## INFORMATION SUPPLIED
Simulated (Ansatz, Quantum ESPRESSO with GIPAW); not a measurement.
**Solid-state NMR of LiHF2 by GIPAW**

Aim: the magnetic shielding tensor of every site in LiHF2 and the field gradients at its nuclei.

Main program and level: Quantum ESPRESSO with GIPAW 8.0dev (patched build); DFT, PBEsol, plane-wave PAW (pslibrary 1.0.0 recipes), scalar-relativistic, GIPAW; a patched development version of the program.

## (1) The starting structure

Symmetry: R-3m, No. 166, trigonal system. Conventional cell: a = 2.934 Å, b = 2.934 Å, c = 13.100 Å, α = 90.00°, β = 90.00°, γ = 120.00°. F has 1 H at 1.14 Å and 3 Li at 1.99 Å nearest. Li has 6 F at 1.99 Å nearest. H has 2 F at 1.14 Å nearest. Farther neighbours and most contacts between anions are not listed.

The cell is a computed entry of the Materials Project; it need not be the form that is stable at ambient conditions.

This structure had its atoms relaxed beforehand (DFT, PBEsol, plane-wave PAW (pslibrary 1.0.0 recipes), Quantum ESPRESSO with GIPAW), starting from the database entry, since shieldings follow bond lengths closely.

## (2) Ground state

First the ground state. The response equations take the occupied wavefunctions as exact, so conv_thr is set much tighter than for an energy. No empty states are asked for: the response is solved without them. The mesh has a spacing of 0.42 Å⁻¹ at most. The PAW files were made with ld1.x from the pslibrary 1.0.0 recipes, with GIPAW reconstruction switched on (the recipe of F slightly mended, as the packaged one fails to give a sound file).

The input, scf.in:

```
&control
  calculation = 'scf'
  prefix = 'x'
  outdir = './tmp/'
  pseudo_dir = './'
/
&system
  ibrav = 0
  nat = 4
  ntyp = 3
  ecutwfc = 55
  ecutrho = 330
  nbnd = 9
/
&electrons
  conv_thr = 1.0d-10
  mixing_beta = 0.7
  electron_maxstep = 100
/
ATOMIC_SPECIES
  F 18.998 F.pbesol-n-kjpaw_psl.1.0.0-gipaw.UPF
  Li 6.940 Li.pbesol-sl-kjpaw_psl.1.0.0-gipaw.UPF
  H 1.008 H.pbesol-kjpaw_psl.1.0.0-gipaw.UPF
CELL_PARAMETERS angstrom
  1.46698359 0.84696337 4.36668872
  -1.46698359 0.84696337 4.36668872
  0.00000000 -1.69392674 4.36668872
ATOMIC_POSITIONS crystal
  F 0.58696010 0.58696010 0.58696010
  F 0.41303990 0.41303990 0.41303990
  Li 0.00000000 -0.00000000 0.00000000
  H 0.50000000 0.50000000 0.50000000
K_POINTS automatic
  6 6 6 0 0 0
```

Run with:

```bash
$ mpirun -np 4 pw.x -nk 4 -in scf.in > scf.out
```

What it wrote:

## TASK ITEM
Take the listing above and repeat exactly the lines from the one containing "LiHF2 by GIPAW**" through the one containing "## (2) Ground state", both included.

## ANSWER AREA
**Solid-state NMR of LiHF2 by GIPAW**

Aim: the magnetic shielding tensor of every site in LiHF2 and the field gradients at its nuclei.

Main program and level: Quantum ESPRESSO with GIPAW 8.0dev (patched build); DFT, PBEsol, plane-wave PAW (pslibrary 1.0.0 recipes), scalar-relativistic, GIPAW; a patched development version of the program.

## (1) The starting structure

Symmetry: R-3m, No. 166, trigonal system. Conventional cell: a = 2.934 Å, b = 2.934 Å, c = 13.100 Å, α = 90.00°, β = 90.00°, γ = 120.00°. F has 1 H at 1.14 Å and 3 Li at 1.99 Å nearest. Li has 6 F at 1.99 Å nearest. H has 2 F at 1.14 Å nearest. Farther neighbours and most contacts between anions are not listed.

The cell is a computed entry of the Materials Project; it need not be the form that is stable at ambient conditions.

This structure had its atoms relaxed beforehand (DFT, PBEsol, plane-wave PAW (pslibrary 1.0.0 recipes), Quantum ESPRESSO with GIPAW), starting from the database entry, since shieldings follow bond lengths closely.

## (2) Ground state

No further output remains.